#### Exercise:
From the records below, copy out exactly the lines from the one containing "### Step 1. Set-up" to the one containing "Symmetry: Pmn2_1, No.", both included. Add nothing else.

#### Records supplied:
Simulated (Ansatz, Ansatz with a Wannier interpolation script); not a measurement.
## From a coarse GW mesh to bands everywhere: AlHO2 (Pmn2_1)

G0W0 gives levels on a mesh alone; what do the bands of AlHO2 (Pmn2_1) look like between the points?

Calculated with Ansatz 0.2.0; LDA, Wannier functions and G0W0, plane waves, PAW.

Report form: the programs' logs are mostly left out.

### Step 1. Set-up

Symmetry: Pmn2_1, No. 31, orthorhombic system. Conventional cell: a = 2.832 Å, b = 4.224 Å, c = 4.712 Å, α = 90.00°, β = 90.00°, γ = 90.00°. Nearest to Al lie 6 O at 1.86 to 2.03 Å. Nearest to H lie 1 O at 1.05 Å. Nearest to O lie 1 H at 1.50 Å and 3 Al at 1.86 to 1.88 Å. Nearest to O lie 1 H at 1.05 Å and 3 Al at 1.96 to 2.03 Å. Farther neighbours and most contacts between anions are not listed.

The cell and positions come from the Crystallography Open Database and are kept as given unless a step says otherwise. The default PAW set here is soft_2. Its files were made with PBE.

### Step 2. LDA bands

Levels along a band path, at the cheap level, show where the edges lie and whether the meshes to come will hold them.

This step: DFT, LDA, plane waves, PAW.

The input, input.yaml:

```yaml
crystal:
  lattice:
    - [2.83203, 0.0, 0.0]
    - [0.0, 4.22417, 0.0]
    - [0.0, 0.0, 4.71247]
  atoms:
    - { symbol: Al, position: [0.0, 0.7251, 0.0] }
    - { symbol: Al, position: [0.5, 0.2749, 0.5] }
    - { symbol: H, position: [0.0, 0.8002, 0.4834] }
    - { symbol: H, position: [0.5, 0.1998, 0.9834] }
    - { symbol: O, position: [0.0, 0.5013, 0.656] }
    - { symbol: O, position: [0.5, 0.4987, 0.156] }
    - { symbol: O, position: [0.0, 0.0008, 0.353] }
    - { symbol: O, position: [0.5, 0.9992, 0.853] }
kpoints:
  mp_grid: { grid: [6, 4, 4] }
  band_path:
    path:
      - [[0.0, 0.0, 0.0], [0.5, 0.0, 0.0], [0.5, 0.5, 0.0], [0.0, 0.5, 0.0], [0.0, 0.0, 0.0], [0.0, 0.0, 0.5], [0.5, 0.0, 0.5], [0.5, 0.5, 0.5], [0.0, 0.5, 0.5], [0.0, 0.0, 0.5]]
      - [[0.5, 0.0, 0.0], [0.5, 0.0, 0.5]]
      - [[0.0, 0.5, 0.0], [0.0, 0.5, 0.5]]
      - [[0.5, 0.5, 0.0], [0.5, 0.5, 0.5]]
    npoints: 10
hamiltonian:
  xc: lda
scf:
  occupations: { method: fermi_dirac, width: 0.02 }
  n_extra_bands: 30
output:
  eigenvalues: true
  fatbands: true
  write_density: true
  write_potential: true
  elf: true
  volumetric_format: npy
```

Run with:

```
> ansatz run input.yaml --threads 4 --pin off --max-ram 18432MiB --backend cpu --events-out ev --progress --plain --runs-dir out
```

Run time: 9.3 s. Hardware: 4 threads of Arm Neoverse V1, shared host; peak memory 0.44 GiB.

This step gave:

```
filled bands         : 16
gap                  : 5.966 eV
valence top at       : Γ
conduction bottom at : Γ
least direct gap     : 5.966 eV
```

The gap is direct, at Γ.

#### Answer box:
### Step 1. Set-up

Symmetry: Pmn2_1, No. 31, orthorhombic system. Conventional cell: a = 2.832 Å, b = 4.224 Å, c = 4.712 Å, α = 90.00°, β = 90.00°, γ = 90.00°. Nearest to Al lie 6 O at 1.86 to 2.03 Å. Nearest to H lie 1 O at 1.05 Å. Nearest to O lie 1 H at 1.50 Å and 3 Al at 1.86 to 1.88 Å. Nearest to O lie 1 H at 1.05 Å and 3 Al at 1.96 to 2.03 Å. Farther neighbours and most contacts between anions are not listed.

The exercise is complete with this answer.